# Activity:
Range to output from the entries below: the line containing "The cell, relaxed" through the line containing "The cell was". Set it down exactly, ends included, nothing else.

# Data listing:
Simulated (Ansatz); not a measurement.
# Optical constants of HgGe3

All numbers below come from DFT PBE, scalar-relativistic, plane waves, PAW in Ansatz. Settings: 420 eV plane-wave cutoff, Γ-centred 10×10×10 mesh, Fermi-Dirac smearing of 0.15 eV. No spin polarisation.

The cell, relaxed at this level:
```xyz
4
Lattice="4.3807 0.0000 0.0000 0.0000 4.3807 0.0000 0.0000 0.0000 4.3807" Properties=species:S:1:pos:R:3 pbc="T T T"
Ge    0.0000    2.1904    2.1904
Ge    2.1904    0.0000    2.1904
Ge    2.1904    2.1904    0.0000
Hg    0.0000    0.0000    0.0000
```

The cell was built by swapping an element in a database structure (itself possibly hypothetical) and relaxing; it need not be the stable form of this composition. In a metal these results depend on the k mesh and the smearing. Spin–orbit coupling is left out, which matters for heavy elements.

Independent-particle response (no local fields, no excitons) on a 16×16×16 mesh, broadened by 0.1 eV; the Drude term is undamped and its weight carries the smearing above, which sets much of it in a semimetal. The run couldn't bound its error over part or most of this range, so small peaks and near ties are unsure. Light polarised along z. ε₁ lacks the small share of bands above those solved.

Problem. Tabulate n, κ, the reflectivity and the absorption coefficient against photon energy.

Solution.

# Exercise response:
The cell, relaxed at this level:
```xyz
4
Lattice="4.3807 0.0000 0.0000 0.0000 4.3807 0.0000 0.0000 0.0000 4.3807" Properties=species:S:1:pos:R:3 pbc="T T T"
Ge    0.0000    2.1904    2.1904
Ge    2.1904    0.0000    2.1904
Ge    2.1904    2.1904    0.0000
Hg    0.0000    0.0000    0.0000
```

The cell was built by swapping an element in a database structure (itself possibly hypothetical) and relaxing; it need not be the stable form of this composition. In a metal these results depend on the k mesh and the smearing. Spin–orbit coupling is left out, which matters for heavy elements.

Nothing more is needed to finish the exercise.